### Excerpted data

====

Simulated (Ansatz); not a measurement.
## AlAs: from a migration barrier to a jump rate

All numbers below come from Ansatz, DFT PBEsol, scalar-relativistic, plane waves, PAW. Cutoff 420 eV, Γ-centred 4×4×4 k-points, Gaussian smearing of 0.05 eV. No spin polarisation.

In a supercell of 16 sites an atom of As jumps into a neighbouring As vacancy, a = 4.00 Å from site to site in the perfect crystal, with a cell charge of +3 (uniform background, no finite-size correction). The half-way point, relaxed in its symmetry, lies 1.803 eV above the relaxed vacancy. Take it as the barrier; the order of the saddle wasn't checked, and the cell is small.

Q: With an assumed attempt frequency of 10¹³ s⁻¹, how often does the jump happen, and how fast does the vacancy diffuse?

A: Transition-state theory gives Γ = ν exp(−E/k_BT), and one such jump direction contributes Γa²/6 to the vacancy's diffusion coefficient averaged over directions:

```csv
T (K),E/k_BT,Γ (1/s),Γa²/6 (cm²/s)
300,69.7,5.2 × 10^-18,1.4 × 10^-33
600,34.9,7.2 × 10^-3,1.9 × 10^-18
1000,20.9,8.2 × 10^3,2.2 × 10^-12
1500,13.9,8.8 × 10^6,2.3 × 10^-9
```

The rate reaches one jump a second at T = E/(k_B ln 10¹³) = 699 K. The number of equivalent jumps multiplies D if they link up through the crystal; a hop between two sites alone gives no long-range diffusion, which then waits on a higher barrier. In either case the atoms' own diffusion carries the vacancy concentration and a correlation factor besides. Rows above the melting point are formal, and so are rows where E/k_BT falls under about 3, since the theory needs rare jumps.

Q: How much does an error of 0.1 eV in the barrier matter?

====

### Work request
Without any alteration, the preceding material should be retyped in full.

### Exercise answer
Simulated (Ansatz); not a measurement.
## AlAs: from a migration barrier to a jump rate

All numbers below come from Ansatz, DFT PBEsol, scalar-relativistic, plane waves, PAW. Cutoff 420 eV, Γ-centred 4×4×4 k-points, Gaussian smearing of 0.05 eV. No spin polarisation.

In a supercell of 16 sites an atom of As jumps into a neighbouring As vacancy, a = 4.00 Å from site to site in the perfect crystal, with a cell charge of +3 (uniform background, no finite-size correction). The half-way point, relaxed in its symmetry, lies 1.803 eV above the relaxed vacancy. Take it as the barrier; the order of the saddle wasn't checked, and the cell is small.

Q: With an assumed attempt frequency of 10¹³ s⁻¹, how often does the jump happen, and how fast does the vacancy diffuse?

A: Transition-state theory gives Γ = ν exp(−E/k_BT), and one such jump direction contributes Γa²/6 to the vacancy's diffusion coefficient averaged over directions:

```csv
T (K),E/k_BT,Γ (1/s),Γa²/6 (cm²/s)
300,69.7,5.2 × 10^-18,1.4 × 10^-33
600,34.9,7.2 × 10^-3,1.9 × 10^-18
1000,20.9,8.2 × 10^3,2.2 × 10^-12
1500,13.9,8.8 × 10^6,2.3 × 10^-9
```

The rate reaches one jump a second at T = E/(k_B ln 10¹³) = 699 K. The number of equivalent jumps multiplies D if they link up through the crystal; a hop between two sites alone gives no long-range diffusion, which then waits on a higher barrier. In either case the atoms' own diffusion carries the vacancy concentration and a correlation factor besides. Rows above the melting point are formal, and so are rows where E/k_BT falls under about 3, since the theory needs rare jumps.

Q: How much does an error of 0.1 eV in the barrier matter?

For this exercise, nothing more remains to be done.